== ENTRIES SUPPLIED ==

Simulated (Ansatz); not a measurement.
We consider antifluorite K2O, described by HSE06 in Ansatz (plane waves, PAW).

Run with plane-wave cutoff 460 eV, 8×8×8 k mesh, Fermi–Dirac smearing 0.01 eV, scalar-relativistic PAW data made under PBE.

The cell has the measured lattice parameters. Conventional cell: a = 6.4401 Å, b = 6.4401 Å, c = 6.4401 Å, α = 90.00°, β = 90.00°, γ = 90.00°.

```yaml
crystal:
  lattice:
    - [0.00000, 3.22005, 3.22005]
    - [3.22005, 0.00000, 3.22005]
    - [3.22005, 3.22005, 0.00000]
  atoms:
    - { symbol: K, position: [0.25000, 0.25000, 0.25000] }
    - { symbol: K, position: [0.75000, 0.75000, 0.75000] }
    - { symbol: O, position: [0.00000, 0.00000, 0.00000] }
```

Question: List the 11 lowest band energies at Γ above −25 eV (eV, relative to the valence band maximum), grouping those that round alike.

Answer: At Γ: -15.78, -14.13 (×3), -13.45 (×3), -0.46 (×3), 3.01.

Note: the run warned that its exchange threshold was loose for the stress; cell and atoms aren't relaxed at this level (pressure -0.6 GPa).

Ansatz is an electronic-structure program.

===

Output each entry precisely as given.

**WRITTEN SOLUTION:**
Simulated (Ansatz); not a measurement.
We consider antifluorite K2O, described by HSE06 in Ansatz (plane waves, PAW).

Run with plane-wave cutoff 460 eV, 8×8×8 k mesh, Fermi–Dirac smearing 0.01 eV, scalar-relativistic PAW data made under PBE.

The cell has the measured lattice parameters. Conventional cell: a = 6.4401 Å, b = 6.4401 Å, c = 6.4401 Å, α = 90.00°, β = 90.00°, γ = 90.00°.

```yaml
crystal:
  lattice:
    - [0.00000, 3.22005, 3.22005]
    - [3.22005, 0.00000, 3.22005]
    - [3.22005, 3.22005, 0.00000]
  atoms:
    - { symbol: K, position: [0.25000, 0.25000, 0.25000] }
    - { symbol: K, position: [0.75000, 0.75000, 0.75000] }
    - { symbol: O, position: [0.00000, 0.00000, 0.00000] }
```

Question: List the 11 lowest band energies at Γ above −25 eV (eV, relative to the valence band maximum), grouping those that round alike.

Answer: At Γ: -15.78, -14.13 (×3), -13.45 (×3), -0.46 (×3), 3.01.

Note: the run warned that its exchange threshold was loose for the stress; cell and atoms aren't relaxed at this level (pressure -0.6 GPa).

Ansatz is an electronic-structure program.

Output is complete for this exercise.